— Work request —
Set down again exactly the lines of the listing below that fall between the line holding "VASP | Ansatz |" and the line holding "Ansatz 0.2.0 |", inclusive.

— Material provided —
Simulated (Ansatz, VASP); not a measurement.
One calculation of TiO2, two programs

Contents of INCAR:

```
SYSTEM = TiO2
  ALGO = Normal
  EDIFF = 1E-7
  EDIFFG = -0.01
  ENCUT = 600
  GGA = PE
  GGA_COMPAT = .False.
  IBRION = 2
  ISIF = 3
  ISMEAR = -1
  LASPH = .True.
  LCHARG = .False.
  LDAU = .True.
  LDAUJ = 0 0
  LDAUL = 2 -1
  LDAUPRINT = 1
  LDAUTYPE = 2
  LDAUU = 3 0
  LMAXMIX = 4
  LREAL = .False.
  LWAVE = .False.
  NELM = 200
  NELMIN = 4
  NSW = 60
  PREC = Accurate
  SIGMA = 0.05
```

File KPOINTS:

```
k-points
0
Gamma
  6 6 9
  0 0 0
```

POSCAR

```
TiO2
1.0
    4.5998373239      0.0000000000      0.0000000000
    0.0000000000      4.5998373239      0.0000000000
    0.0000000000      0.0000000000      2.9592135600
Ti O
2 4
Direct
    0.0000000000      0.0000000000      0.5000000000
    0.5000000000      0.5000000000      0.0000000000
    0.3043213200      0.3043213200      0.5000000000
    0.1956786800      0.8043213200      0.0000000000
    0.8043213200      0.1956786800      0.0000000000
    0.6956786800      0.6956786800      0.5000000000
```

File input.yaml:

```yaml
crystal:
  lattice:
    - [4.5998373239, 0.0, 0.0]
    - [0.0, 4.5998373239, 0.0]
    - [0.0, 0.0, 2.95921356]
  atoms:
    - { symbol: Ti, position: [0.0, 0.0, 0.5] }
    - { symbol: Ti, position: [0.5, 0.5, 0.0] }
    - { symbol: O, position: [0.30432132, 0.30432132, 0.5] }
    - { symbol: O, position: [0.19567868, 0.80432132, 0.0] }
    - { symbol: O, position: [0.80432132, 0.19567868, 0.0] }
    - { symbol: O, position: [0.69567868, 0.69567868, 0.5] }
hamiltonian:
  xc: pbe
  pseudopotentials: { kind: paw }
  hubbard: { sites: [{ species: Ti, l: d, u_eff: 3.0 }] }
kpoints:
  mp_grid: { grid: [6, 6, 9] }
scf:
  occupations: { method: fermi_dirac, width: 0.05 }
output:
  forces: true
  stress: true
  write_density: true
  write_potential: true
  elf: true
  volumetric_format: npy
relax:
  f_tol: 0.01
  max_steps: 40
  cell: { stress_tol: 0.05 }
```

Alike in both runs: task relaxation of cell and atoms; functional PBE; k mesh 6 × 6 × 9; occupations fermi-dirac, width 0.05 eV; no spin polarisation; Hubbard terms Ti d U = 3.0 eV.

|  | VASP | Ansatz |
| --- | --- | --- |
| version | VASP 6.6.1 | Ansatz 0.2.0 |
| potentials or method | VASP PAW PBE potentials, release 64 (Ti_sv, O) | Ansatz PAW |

— Worked solution —
|  | VASP | Ansatz |
| --- | --- | --- |
| version | VASP 6.6.1 | Ansatz 0.2.0 |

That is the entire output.